| WORK INSTRUCTION |
Each entry below needs to be reproduced exactly as given.

BEGIN INFORMATION SUPPLIED

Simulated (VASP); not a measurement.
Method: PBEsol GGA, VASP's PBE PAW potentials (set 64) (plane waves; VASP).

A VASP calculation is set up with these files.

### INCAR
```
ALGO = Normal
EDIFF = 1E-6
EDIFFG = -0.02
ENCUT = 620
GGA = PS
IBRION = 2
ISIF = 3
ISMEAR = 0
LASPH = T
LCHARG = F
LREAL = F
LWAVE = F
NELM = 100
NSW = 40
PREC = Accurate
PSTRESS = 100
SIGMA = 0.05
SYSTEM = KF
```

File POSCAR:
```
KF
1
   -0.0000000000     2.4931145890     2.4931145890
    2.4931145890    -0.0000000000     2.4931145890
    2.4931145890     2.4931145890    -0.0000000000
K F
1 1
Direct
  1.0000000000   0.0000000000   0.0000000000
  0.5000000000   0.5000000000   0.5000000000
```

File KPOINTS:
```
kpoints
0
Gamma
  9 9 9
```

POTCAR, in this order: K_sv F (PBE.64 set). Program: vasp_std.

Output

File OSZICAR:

END INFORMATION SUPPLIED

| REPLY |
Simulated (VASP); not a measurement.
Method: PBEsol GGA, VASP's PBE PAW potentials (set 64) (plane waves; VASP).

A VASP calculation is set up with these files.

### INCAR
```
ALGO = Normal
EDIFF = 1E-6
EDIFFG = -0.02
ENCUT = 620
GGA = PS
IBRION = 2
ISIF = 3
ISMEAR = 0
LASPH = T
LCHARG = F
LREAL = F
LWAVE = F
NELM = 100
NSW = 40
PREC = Accurate
PSTRESS = 100
SIGMA = 0.05
SYSTEM = KF
```

File POSCAR:
```
KF
1
   -0.0000000000     2.4931145890     2.4931145890
    2.4931145890    -0.0000000000     2.4931145890
    2.4931145890     2.4931145890    -0.0000000000
K F
1 1
Direct
  1.0000000000   0.0000000000   0.0000000000
  0.5000000000   0.5000000000   0.5000000000
```

File KPOINTS:
```
kpoints
0
Gamma
  9 9 9
```

POTCAR, in this order: K_sv F (PBE.64 set). Program: vasp_std.

Output

File OSZICAR:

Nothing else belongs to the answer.